◆ EXERCISE:
Return verbatim all lines from the first one in the records to the line with "Aim: the band", both ends kept.

RECORD EXCERPTS Start Marker

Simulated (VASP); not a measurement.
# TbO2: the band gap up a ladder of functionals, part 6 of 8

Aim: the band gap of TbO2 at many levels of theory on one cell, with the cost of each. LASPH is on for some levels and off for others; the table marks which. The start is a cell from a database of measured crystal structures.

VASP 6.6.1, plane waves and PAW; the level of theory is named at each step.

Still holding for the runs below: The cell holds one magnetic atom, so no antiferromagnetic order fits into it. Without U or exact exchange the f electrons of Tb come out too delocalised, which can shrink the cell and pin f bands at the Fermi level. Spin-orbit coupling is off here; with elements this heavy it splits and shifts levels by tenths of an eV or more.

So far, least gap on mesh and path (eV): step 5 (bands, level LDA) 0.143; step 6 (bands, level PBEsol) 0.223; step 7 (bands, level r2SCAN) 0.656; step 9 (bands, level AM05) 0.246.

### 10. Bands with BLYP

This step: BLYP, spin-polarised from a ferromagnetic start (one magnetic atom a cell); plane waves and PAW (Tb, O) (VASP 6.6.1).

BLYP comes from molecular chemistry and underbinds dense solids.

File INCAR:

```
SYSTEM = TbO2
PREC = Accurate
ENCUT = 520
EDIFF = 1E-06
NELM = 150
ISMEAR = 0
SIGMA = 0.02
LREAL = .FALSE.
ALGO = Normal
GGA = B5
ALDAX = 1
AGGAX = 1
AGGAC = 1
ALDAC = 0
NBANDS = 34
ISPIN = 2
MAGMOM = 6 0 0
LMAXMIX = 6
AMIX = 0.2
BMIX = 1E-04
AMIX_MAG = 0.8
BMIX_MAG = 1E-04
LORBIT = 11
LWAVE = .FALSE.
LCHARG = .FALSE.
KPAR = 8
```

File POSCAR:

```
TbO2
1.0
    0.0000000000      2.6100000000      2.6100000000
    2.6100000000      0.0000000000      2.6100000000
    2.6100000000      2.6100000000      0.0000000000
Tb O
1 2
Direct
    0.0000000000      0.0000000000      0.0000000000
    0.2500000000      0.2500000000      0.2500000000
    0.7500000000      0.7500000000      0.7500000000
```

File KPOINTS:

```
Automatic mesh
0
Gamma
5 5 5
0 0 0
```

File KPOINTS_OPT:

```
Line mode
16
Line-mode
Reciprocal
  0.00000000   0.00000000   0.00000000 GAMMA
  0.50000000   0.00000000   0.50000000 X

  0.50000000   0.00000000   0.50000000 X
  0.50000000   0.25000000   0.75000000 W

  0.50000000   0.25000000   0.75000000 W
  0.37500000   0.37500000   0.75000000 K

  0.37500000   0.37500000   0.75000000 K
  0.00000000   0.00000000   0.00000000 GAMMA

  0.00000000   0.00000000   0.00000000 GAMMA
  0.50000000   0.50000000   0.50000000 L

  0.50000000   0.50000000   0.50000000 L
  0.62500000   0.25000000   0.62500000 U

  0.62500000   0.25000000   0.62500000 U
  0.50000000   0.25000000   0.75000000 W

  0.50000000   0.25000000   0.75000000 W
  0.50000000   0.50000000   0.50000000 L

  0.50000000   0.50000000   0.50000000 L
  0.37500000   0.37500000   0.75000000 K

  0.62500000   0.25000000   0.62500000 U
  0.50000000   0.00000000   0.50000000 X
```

RECORD EXCERPTS End Marker

◆ RESULT:
Simulated (VASP); not a measurement.
# TbO2: the band gap up a ladder of functionals, part 6 of 8

Aim: the band gap of TbO2 at many levels of theory on one cell, with the cost of each. LASPH is on for some levels and off for others; the table marks which. The start is a cell from a database of measured crystal structures.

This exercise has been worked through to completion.